(RECORDED INFORMATION)

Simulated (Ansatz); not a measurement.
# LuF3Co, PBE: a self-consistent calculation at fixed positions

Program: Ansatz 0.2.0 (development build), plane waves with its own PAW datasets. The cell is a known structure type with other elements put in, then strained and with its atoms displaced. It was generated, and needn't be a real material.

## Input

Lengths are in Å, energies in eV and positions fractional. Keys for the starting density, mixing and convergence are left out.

(End RECORDED INFORMATION)

* **ACTION ITEM**:
Please retype, with no changes, the lines that run from the first line of the entries to the line with "# LuF3Co, PBE: a", both ends included.

* **ANSWER AREA**:
Simulated (Ansatz); not a measurement.
# LuF3Co, PBE: a self-consistent calculation at fixed positions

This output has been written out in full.